» **BRIEF**
Transcribe the following entries word for word. End with the line where "Bond lengths: O1–B2" appears.

» **DATA LISTING**
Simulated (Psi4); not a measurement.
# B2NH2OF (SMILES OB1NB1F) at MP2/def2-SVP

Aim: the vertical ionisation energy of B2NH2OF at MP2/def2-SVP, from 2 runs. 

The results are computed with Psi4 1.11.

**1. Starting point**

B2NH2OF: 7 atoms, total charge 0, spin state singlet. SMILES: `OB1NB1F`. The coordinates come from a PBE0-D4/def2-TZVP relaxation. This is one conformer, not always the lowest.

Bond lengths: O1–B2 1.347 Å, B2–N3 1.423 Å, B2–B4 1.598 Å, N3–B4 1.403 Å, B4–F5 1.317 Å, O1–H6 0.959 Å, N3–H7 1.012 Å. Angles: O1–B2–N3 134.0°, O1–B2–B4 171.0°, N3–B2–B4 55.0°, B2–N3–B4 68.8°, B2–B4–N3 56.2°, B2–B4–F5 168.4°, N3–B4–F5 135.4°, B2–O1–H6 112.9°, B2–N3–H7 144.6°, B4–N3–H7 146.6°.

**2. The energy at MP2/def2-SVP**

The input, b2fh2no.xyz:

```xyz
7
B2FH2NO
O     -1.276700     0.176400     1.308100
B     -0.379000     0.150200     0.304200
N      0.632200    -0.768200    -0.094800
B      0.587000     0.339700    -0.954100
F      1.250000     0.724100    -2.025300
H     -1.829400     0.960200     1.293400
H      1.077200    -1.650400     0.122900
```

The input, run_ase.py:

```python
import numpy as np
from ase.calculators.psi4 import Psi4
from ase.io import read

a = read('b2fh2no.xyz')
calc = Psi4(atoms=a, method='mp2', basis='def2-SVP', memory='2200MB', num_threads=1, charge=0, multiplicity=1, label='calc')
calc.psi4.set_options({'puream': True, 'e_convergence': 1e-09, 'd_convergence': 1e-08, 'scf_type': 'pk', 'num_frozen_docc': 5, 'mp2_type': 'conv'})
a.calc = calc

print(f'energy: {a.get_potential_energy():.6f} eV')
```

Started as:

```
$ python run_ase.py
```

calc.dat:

» **TASK ANSWER**
Simulated (Psi4); not a measurement.
# B2NH2OF (SMILES OB1NB1F) at MP2/def2-SVP

Aim: the vertical ionisation energy of B2NH2OF at MP2/def2-SVP, from 2 runs. 

The results are computed with Psi4 1.11.

**1. Starting point**

B2NH2OF: 7 atoms, total charge 0, spin state singlet. SMILES: `OB1NB1F`. The coordinates come from a PBE0-D4/def2-TZVP relaxation. This is one conformer, not always the lowest.

Bond lengths: O1–B2 1.347 Å, B2–N3 1.423 Å, B2–B4 1.598 Å, N3–B4 1.403 Å, B4–F5 1.317 Å, O1–H6 0.959 Å, N3–H7 1.012 Å. Angles: O1–B2–N3 134.0°, O1–B2–B4 171.0°, N3–B2–B4 55.0°, B2–N3–B4 68.8°, B2–B4–N3 56.2°, B2–B4–F5 168.4°, N3–B4–F5 135.4°, B2–O1–H6 112.9°, B2–N3–H7 144.6°, B4–N3–H7 146.6°.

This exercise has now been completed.